=== Data for review ===
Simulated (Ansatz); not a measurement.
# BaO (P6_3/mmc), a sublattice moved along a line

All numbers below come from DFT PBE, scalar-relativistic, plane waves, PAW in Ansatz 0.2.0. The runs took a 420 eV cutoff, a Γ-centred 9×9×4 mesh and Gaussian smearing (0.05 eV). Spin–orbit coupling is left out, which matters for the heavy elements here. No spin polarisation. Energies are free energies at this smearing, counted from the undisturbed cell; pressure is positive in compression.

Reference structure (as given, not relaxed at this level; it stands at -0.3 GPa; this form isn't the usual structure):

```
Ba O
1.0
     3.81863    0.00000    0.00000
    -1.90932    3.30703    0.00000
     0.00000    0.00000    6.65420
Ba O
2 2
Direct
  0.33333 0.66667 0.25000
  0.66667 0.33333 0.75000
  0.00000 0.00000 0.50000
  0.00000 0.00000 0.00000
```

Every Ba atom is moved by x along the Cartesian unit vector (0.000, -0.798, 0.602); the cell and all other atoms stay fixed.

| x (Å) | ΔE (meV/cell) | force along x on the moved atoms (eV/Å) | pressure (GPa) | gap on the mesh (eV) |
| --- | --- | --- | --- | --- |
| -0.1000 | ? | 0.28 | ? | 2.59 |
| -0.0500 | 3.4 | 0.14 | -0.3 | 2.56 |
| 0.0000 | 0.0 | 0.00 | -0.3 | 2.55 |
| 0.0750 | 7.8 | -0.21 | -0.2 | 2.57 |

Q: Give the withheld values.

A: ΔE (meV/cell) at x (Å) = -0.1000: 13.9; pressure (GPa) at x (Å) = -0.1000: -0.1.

=== Work item ===
Your task is to repeat the records exactly. Begin at their first line and stop after the line containing "# BaO (P6_3/mmc), a".

=== Exercise answer ===
Simulated (Ansatz); not a measurement.
# BaO (P6_3/mmc), a sublattice moved along a line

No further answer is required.